▸ **Work request**:
Restate every entry word for word.

· · ·

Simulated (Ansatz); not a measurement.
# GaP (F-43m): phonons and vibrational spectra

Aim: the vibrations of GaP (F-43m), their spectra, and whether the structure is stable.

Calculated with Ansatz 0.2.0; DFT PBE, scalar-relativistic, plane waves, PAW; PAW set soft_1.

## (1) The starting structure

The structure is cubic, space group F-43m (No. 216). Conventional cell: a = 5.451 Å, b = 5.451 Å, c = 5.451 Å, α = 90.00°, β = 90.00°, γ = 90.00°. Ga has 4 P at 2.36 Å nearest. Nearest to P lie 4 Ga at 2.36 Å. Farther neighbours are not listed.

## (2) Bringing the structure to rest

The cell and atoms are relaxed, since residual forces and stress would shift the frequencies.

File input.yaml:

· · ·

▸ **Solution**:
Simulated (Ansatz); not a measurement.
# GaP (F-43m): phonons and vibrational spectra

Aim: the vibrations of GaP (F-43m), their spectra, and whether the structure is stable.

Calculated with Ansatz 0.2.0; DFT PBE, scalar-relativistic, plane waves, PAW; PAW set soft_1.

## (1) The starting structure

The structure is cubic, space group F-43m (No. 216). Conventional cell: a = 5.451 Å, b = 5.451 Å, c = 5.451 Å, α = 90.00°, β = 90.00°, γ = 90.00°. Ga has 4 P at 2.36 Å nearest. Nearest to P lie 4 Ga at 2.36 Å. Farther neighbours are not listed.

## (2) Bringing the structure to rest

The cell and atoms are relaxed, since residual forces and stress would shift the frequencies.

File input.yaml:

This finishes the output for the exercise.